● Provided records:
● ● ● ● ● ● ●

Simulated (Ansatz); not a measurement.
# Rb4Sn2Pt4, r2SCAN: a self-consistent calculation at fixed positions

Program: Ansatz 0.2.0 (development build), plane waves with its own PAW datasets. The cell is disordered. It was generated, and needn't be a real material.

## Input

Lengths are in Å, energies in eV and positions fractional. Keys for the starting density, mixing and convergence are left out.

● ● ● ● ● ● ●

● Assigned task:
Reproduce each entry precisely, so that nothing differs from the original.

● Written solution:
Simulated (Ansatz); not a measurement.
# Rb4Sn2Pt4, r2SCAN: a self-consistent calculation at fixed positions

Program: Ansatz 0.2.0 (development build), plane waves with its own PAW datasets. The cell is disordered. It was generated, and needn't be a real material.

## Input

Lengths are in Å, energies in eV and positions fractional. Keys for the starting density, mixing and convergence are left out.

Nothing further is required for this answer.